[Work task] Each line of the data needs to be transcribed exactly.

[[ Data extracts open ]]

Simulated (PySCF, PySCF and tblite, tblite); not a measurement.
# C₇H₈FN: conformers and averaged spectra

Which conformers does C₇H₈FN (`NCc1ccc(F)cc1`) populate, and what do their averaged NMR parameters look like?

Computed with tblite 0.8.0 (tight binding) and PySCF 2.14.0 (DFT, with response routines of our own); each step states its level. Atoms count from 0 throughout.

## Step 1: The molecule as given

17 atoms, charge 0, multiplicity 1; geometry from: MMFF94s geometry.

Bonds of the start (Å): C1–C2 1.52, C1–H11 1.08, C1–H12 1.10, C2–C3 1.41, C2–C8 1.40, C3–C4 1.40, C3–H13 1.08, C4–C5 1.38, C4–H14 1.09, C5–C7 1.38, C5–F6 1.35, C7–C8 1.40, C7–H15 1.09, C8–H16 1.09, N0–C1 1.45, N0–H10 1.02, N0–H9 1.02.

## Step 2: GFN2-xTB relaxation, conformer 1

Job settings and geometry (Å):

[[ Data extracts closed ]]

[Answer space]
Simulated (PySCF, PySCF and tblite, tblite); not a measurement.
# C₇H₈FN: conformers and averaged spectra

Which conformers does C₇H₈FN (`NCc1ccc(F)cc1`) populate, and what do their averaged NMR parameters look like?

Computed with tblite 0.8.0 (tight binding) and PySCF 2.14.0 (DFT, with response routines of our own); each step states its level. Atoms count from 0 throughout.

## Step 1: The molecule as given

17 atoms, charge 0, multiplicity 1; geometry from: MMFF94s geometry.

Bonds of the start (Å): C1–C2 1.52, C1–H11 1.08, C1–H12 1.10, C2–C3 1.41, C2–C8 1.40, C3–C4 1.40, C3–H13 1.08, C4–C5 1.38, C4–H14 1.09, C5–C7 1.38, C5–F6 1.35, C7–C8 1.40, C7–H15 1.09, C8–H16 1.09, N0–C1 1.45, N0–H10 1.02, N0–H9 1.02.

## Step 2: GFN2-xTB relaxation, conformer 1

Job settings and geometry (Å):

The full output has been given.